Work item =>
Write down every entry once more, exactly as it reads.

Data under study =>
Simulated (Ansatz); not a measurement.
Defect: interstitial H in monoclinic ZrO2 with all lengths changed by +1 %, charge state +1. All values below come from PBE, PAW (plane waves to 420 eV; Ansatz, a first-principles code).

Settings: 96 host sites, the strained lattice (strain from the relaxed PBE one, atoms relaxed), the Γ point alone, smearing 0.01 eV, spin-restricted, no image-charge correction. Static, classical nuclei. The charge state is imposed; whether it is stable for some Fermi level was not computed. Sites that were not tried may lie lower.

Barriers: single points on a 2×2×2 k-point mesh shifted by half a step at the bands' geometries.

Task response =>
Simulated (Ansatz); not a measurement.
Defect: interstitial H in monoclinic ZrO2 with all lengths changed by +1 %, charge state +1. All values below come from PBE, PAW (plane waves to 420 eV; Ansatz, a first-principles code).

Settings: 96 host sites, the strained lattice (strain from the relaxed PBE one, atoms relaxed), the Γ point alone, smearing 0.01 eV, spin-restricted, no image-charge correction. Static, classical nuclei. The charge state is imposed; whether it is stable for some Fermi level was not computed. Sites that were not tried may lie lower.

Barriers: single points on a 2×2×2 k-point mesh shifted by half a step at the bands' geometries.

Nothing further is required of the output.